The records are to be restated in their entirety, word for word.

·····
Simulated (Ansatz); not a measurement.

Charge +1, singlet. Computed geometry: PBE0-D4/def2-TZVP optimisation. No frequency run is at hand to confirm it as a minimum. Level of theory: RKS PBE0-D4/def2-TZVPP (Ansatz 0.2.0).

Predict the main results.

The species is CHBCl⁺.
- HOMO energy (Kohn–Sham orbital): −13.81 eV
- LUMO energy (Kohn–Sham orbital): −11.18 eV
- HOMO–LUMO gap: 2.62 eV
·····

Answer section:
Simulated (Ansatz); not a measurement.

Charge +1, singlet. Computed geometry: PBE0-D4/def2-TZVP optimisation. No frequency run is at hand to confirm it as a minimum. Level of theory: RKS PBE0-D4/def2-TZVPP (Ansatz 0.2.0).

Predict the main results.

The species is CHBCl⁺.
- HOMO energy (Kohn–Sham orbital): −13.81 eV
- LUMO energy (Kohn–Sham orbital): −11.18 eV
- HOMO–LUMO gap: 2.62 eV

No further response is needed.